DATASET:
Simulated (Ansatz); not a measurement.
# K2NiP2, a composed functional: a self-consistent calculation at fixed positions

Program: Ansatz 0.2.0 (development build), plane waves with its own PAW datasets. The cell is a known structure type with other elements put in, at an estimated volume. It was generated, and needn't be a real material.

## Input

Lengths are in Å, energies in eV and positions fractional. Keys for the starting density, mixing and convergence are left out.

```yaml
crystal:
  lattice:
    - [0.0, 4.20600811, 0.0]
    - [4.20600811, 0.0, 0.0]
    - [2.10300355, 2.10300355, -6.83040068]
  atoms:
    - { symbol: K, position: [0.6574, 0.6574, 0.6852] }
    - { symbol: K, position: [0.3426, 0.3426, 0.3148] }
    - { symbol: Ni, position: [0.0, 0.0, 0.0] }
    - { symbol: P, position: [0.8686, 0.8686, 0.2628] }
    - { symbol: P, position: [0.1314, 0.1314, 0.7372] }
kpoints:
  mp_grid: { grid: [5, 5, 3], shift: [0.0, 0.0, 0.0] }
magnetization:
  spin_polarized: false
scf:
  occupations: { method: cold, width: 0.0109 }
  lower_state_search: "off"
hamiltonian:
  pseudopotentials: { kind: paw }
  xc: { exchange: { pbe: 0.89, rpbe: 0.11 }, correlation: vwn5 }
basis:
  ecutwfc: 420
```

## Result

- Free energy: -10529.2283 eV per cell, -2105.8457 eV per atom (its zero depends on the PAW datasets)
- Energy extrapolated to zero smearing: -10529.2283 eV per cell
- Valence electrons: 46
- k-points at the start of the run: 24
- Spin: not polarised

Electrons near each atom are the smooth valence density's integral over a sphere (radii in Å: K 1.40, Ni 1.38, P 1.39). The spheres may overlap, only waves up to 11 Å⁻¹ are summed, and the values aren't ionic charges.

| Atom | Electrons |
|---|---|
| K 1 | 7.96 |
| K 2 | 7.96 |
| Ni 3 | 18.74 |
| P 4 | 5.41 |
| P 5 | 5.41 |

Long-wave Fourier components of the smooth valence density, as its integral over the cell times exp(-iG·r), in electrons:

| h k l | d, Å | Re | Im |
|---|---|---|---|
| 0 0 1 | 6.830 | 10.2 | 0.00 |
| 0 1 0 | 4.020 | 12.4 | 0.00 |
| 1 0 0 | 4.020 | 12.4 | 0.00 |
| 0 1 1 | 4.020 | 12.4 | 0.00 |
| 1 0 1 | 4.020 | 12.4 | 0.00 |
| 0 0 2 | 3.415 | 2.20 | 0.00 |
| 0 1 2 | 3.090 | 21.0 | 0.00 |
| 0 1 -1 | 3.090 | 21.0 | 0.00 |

WORK ITEM: Copy out the lines above exactly, beginning at the one that contains "Electrons near each" and ending at the one that contains "2 | 3.090 | 21.0 | 0.00 |".

EXERCISE OUTPUT:
Electrons near each atom are the smooth valence density's integral over a sphere (radii in Å: K 1.40, Ni 1.38, P 1.39). The spheres may overlap, only waves up to 11 Å⁻¹ are summed, and the values aren't ionic charges.

| Atom | Electrons |
|---|---|
| K 1 | 7.96 |
| K 2 | 7.96 |
| Ni 3 | 18.74 |
| P 4 | 5.41 |
| P 5 | 5.41 |

Long-wave Fourier components of the smooth valence density, as its integral over the cell times exp(-iG·r), in electrons:

| h k l | d, Å | Re | Im |
|---|---|---|---|
| 0 0 1 | 6.830 | 10.2 | 0.00 |
| 0 1 0 | 4.020 | 12.4 | 0.00 |
| 1 0 0 | 4.020 | 12.4 | 0.00 |
| 0 1 1 | 4.020 | 12.4 | 0.00 |
| 1 0 1 | 4.020 | 12.4 | 0.00 |
| 0 0 2 | 3.415 | 2.20 | 0.00 |
| 0 1 2 | 3.090 | 21.0 | 0.00 |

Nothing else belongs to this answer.